▶ Work instruction: Could you write the entries out again, exactly as they are?

▶ Data extract:
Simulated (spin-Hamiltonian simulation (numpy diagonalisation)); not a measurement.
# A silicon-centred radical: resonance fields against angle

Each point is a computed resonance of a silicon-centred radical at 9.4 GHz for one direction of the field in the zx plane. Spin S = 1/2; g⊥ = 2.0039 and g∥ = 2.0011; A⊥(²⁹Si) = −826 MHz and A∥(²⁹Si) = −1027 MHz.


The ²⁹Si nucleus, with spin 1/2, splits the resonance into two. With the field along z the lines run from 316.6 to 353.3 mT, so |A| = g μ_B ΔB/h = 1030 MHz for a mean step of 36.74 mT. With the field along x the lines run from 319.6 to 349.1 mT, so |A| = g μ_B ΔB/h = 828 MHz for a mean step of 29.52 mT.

▶ Written answer:
Simulated (spin-Hamiltonian simulation (numpy diagonalisation)); not a measurement.
# A silicon-centred radical: resonance fields against angle

Each point is a computed resonance of a silicon-centred radical at 9.4 GHz for one direction of the field in the zx plane. Spin S = 1/2; g⊥ = 2.0039 and g∥ = 2.0011; A⊥(²⁹Si) = −826 MHz and A∥(²⁹Si) = −1027 MHz.


The ²⁹Si nucleus, with spin 1/2, splits the resonance into two. With the field along z the lines run from 316.6 to 353.3 mT, so |A| = g μ_B ΔB/h = 1030 MHz for a mean step of 36.74 mT. With the field along x the lines run from 319.6 to 349.1 mT, so |A| = g μ_B ΔB/h = 828 MHz for a mean step of 29.52 mT.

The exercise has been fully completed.